ASSIGNMENT
Copy out exactly the lines below that run from the one holding "Give the shortest" to the one holding "No spin polarisation in the result.", keeping both of those lines and no others.

╭─ AVAILABLE DATA
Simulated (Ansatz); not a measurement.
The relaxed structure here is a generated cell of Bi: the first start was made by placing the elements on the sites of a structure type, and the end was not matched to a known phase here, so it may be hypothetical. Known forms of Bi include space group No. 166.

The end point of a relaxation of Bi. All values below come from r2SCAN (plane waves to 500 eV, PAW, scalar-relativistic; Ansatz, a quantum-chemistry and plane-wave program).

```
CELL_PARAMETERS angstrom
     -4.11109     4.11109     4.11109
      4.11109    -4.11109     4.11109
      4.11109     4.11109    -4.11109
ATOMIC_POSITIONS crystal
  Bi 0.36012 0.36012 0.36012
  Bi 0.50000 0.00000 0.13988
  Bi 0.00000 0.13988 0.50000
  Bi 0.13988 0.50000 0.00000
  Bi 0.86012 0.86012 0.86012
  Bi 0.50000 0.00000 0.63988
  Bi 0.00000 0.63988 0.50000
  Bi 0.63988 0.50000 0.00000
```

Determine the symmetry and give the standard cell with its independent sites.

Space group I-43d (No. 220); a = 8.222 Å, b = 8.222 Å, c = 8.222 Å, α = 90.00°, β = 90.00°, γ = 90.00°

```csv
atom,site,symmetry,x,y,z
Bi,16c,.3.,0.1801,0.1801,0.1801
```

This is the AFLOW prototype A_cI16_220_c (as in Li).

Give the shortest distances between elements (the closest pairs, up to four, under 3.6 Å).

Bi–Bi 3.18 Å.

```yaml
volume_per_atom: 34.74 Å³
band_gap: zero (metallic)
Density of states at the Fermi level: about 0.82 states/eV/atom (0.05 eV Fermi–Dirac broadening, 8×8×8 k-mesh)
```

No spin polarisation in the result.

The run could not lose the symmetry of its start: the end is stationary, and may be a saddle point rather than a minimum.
╰─

PROBLEM SOLUTION
Give the shortest distances between elements (the closest pairs, up to four, under 3.6 Å).

Bi–Bi 3.18 Å.

```yaml
volume_per_atom: 34.74 Å³
band_gap: zero (metallic)
Density of states at the Fermi level: about 0.82 states/eV/atom (0.05 eV Fermi–Dirac broadening, 8×8×8 k-mesh)
```

No spin polarisation in the result.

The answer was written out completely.